_ _ _ _ _ _ _

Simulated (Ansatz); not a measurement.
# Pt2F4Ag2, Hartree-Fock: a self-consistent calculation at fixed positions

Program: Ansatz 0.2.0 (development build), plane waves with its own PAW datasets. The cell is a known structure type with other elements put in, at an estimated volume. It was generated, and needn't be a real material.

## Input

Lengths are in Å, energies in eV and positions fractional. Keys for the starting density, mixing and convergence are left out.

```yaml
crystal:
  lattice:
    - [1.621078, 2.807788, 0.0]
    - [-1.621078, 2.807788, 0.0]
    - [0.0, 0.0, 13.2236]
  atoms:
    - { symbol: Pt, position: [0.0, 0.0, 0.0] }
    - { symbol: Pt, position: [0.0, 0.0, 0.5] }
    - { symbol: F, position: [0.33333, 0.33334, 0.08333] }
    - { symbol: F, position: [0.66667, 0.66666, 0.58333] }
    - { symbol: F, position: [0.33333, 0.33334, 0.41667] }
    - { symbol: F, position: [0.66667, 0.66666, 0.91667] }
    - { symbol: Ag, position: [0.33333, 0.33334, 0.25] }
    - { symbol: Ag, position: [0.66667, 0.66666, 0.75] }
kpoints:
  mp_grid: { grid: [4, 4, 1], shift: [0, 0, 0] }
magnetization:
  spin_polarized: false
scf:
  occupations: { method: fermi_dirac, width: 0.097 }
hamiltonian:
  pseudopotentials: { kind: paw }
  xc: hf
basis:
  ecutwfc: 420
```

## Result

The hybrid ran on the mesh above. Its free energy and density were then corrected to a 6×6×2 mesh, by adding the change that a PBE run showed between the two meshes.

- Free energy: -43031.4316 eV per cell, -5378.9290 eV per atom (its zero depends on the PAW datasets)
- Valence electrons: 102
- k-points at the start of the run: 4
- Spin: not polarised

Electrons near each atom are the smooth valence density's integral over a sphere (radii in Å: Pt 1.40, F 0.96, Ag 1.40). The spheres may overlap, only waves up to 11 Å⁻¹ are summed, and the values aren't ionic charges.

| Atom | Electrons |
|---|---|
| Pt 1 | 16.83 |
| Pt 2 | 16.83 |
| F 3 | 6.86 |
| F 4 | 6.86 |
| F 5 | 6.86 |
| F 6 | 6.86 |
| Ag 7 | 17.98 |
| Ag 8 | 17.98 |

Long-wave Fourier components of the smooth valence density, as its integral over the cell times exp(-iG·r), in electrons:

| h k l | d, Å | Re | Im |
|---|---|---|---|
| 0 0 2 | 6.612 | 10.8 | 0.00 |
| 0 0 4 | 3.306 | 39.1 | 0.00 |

_ _ _ _ _ _ _

Reproduce the records above exactly, from the first line to the line that holds "10.8 | 0.00 |", inclusive, and omit everything after it.

Simulated (Ansatz); not a measurement.
# Pt2F4Ag2, Hartree-Fock: a self-consistent calculation at fixed positions

Program: Ansatz 0.2.0 (development build), plane waves with its own PAW datasets. The cell is a known structure type with other elements put in, at an estimated volume. It was generated, and needn't be a real material.

## Input

Lengths are in Å, energies in eV and positions fractional. Keys for the starting density, mixing and convergence are left out.

```yaml
crystal:
  lattice:
    - [1.621078, 2.807788, 0.0]
    - [-1.621078, 2.807788, 0.0]
    - [0.0, 0.0, 13.2236]
  atoms:
    - { symbol: Pt, position: [0.0, 0.0, 0.0] }
    - { symbol: Pt, position: [0.0, 0.0, 0.5] }
    - { symbol: F, position: [0.33333, 0.33334, 0.08333] }
    - { symbol: F, position: [0.66667, 0.66666, 0.58333] }
    - { symbol: F, position: [0.33333, 0.33334, 0.41667] }
    - { symbol: F, position: [0.66667, 0.66666, 0.91667] }
    - { symbol: Ag, position: [0.33333, 0.33334, 0.25] }
    - { symbol: Ag, position: [0.66667, 0.66666, 0.75] }
kpoints:
  mp_grid: { grid: [4, 4, 1], shift: [0, 0, 0] }
magnetization:
  spin_polarized: false
scf:
  occupations: { method: fermi_dirac, width: 0.097 }
hamiltonian:
  pseudopotentials: { kind: paw }
  xc: hf
basis:
  ecutwfc: 420
```

## Result

The hybrid ran on the mesh above. Its free energy and density were then corrected to a 6×6×2 mesh, by adding the change that a PBE run showed between the two meshes.

- Free energy: -43031.4316 eV per cell, -5378.9290 eV per atom (its zero depends on the PAW datasets)
- Valence electrons: 102
- k-points at the start of the run: 4
- Spin: not polarised

Electrons near each atom are the smooth valence density's integral over a sphere (radii in Å: Pt 1.40, F 0.96, Ag 1.40). The spheres may overlap, only waves up to 11 Å⁻¹ are summed, and the values aren't ionic charges.

| Atom | Electrons |
|---|---|
| Pt 1 | 16.83 |
| Pt 2 | 16.83 |
| F 3 | 6.86 |
| F 4 | 6.86 |
| F 5 | 6.86 |
| F 6 | 6.86 |
| Ag 7 | 17.98 |
| Ag 8 | 17.98 |

Long-wave Fourier components of the smooth valence density, as its integral over the cell times exp(-iG·r), in electrons:

| h k l | d, Å | Re | Im |
|---|---|---|---|
| 0 0 2 | 6.612 | 10.8 | 0.00 |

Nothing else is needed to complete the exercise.